**Work task:** Copy word for word, please, the lines of the entries below running from the one containing "Quadrupole interaction in" to the one containing "Computed: field gradients", both ends included.

[Data for review]

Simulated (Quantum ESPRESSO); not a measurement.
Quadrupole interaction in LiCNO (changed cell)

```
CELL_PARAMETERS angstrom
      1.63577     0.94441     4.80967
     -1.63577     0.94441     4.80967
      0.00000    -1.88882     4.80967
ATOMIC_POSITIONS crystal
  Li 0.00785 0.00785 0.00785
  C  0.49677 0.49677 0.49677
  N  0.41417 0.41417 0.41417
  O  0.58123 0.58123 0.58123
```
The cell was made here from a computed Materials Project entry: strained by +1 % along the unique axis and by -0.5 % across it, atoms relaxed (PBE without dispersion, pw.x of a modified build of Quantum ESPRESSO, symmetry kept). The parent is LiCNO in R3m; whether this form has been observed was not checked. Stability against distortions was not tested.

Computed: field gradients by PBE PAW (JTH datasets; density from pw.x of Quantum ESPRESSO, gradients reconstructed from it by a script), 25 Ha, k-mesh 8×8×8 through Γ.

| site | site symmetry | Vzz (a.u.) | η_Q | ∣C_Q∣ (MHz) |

[/Data for review]

**Your response:**
Quadrupole interaction in LiCNO (changed cell)

```
CELL_PARAMETERS angstrom
      1.63577     0.94441     4.80967
     -1.63577     0.94441     4.80967
      0.00000    -1.88882     4.80967
ATOMIC_POSITIONS crystal
  Li 0.00785 0.00785 0.00785
  C  0.49677 0.49677 0.49677
  N  0.41417 0.41417 0.41417
  O  0.58123 0.58123 0.58123
```
The cell was made here from a computed Materials Project entry: strained by +1 % along the unique axis and by -0.5 % across it, atoms relaxed (PBE without dispersion, pw.x of a modified build of Quantum ESPRESSO, symmetry kept). The parent is LiCNO in R3m; whether this form has been observed was not checked. Stability against distortions was not tested.

Computed: field gradients by PBE PAW (JTH datasets; density from pw.x of Quantum ESPRESSO, gradients reconstructed from it by a script), 25 Ha, k-mesh 8×8×8 through Γ.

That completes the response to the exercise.